Work order =>
Retype the material exactly, ending with the line containing "All numbers below".

Recorded data =>
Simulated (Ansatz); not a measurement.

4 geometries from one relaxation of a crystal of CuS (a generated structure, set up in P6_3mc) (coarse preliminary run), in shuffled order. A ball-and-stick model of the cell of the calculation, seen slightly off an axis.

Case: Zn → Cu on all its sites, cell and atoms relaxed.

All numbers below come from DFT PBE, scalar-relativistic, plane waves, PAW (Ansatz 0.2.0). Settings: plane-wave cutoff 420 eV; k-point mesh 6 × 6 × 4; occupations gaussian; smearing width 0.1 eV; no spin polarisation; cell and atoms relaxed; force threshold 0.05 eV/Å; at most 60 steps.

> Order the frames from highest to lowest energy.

Exercise response =>
Simulated (Ansatz); not a measurement.

4 geometries from one relaxation of a crystal of CuS (a generated structure, set up in P6_3mc) (coarse preliminary run), in shuffled order. A ball-and-stick model of the cell of the calculation, seen slightly off an axis.

Case: Zn → Cu on all its sites, cell and atoms relaxed.

All numbers below come from DFT PBE, scalar-relativistic, plane waves, PAW (Ansatz 0.2.0). Settings: plane-wave cutoff 420 eV; k-point mesh 6 × 6 × 4; occupations gaussian; smearing width 0.1 eV; no spin polarisation; cell and atoms relaxed; force threshold 0.05 eV/Å; at most 60 steps.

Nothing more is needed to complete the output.